→ WORK REQUEST: Line by line, transcribe the data shown below.

→ DATA RECORDS:
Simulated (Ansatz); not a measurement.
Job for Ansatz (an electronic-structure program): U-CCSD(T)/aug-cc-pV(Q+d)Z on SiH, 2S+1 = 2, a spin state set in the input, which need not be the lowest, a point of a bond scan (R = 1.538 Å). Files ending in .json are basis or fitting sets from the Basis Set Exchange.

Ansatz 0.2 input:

→ YOUR SOLUTION:
Simulated (Ansatz); not a measurement.
Job for Ansatz (an electronic-structure program): U-CCSD(T)/aug-cc-pV(Q+d)Z on SiH, 2S+1 = 2, a spin state set in the input, which need not be the lowest, a point of a bond scan (R = 1.538 Å). Files ending in .json are basis or fitting sets from the Basis Set Exchange.

Ansatz 0.2 input:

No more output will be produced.